(SUPPLIED INFORMATION)
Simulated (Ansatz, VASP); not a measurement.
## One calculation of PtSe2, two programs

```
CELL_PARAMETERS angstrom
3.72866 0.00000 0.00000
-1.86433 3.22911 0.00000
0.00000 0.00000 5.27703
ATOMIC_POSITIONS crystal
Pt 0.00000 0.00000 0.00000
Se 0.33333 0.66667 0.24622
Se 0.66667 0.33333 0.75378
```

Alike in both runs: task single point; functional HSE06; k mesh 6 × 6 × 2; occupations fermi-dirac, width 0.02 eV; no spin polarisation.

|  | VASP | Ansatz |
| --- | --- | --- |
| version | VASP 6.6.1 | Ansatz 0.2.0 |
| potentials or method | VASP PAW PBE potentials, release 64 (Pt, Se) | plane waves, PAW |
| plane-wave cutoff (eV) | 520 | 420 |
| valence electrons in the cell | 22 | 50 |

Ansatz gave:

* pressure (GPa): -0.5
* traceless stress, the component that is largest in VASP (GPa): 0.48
(End SUPPLIED INFORMATION)

- [WORK ORDER]
Transcribe, word for word, the data above from its first line through the line with "pressure (GPa): -0.5", and include nothing else.

- [RESULT]
Simulated (Ansatz, VASP); not a measurement.
## One calculation of PtSe2, two programs

```
CELL_PARAMETERS angstrom
3.72866 0.00000 0.00000
-1.86433 3.22911 0.00000
0.00000 0.00000 5.27703
ATOMIC_POSITIONS crystal
Pt 0.00000 0.00000 0.00000
Se 0.33333 0.66667 0.24622
Se 0.66667 0.33333 0.75378
```

Alike in both runs: task single point; functional HSE06; k mesh 6 × 6 × 2; occupations fermi-dirac, width 0.02 eV; no spin polarisation.

|  | VASP | Ansatz |
| --- | --- | --- |
| version | VASP 6.6.1 | Ansatz 0.2.0 |
| potentials or method | VASP PAW PBE potentials, release 64 (Pt, Se) | plane waves, PAW |
| plane-wave cutoff (eV) | 520 | 420 |
| valence electrons in the cell | 22 | 50 |

Ansatz gave:

* pressure (GPa): -0.5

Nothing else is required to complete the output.